Requirement – Copy every record that follows, word for word.

Exercise data: Begin
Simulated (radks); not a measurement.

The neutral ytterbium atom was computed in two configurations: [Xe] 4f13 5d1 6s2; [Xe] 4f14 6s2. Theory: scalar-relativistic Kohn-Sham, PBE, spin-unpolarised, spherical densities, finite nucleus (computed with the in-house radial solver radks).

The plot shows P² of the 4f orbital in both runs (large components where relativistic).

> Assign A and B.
Exercise data: End

Worked solution –
Simulated (radks); not a measurement.

The neutral ytterbium atom was computed in two configurations: [Xe] 4f13 5d1 6s2; [Xe] 4f14 6s2. Theory: scalar-relativistic Kohn-Sham, PBE, spin-unpolarised, spherical densities, finite nucleus (computed with the in-house radial solver radks).

The plot shows P² of the 4f orbital in both runs (large components where relativistic).

> Assign A and B.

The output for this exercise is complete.